═════ Record set ═════

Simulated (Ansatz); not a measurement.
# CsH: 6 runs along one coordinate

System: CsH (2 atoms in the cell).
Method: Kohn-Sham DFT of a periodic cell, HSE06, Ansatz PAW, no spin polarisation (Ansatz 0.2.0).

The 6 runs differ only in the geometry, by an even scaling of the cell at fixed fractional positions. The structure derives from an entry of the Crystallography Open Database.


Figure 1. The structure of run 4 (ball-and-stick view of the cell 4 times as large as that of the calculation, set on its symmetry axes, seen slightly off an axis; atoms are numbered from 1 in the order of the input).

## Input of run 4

═════

▶ [Task item]:
Give the full listing above again, exactly as it was presented.

▶ [Response area]:
Simulated (Ansatz); not a measurement.
# CsH: 6 runs along one coordinate

System: CsH (2 atoms in the cell).
Method: Kohn-Sham DFT of a periodic cell, HSE06, Ansatz PAW, no spin polarisation (Ansatz 0.2.0).

The 6 runs differ only in the geometry, by an even scaling of the cell at fixed fractional positions. The structure derives from an entry of the Crystallography Open Database.


Figure 1. The structure of run 4 (ball-and-stick view of the cell 4 times as large as that of the calculation, set on its symmetry axes, seen slightly off an axis; atoms are numbered from 1 in the order of the input).

## Input of run 4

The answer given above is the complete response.